## DATA PROVIDED
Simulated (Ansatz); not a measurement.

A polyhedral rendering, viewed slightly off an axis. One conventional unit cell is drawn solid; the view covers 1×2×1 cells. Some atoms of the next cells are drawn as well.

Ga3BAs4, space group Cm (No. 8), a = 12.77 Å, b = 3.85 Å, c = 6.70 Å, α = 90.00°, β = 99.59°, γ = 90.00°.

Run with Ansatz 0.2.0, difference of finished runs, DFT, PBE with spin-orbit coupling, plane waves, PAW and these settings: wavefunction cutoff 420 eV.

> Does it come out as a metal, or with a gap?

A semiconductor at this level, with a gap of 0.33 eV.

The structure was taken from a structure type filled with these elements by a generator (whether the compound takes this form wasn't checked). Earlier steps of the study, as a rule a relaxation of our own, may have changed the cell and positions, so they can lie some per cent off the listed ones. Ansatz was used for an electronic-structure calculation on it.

## TASK ITEM
From the material above, set down exactly the lines between the line holding "Ga3BAs4, space group" and the line holding "with a gap?", inclusive. Include nothing else.

## ANSWER SECTION
Ga3BAs4, space group Cm (No. 8), a = 12.77 Å, b = 3.85 Å, c = 6.70 Å, α = 90.00°, β = 99.59°, γ = 90.00°.

Run with Ansatz 0.2.0, difference of finished runs, DFT, PBE with spin-orbit coupling, plane waves, PAW and these settings: wavefunction cutoff 420 eV.

> Does it come out as a metal, or with a gap?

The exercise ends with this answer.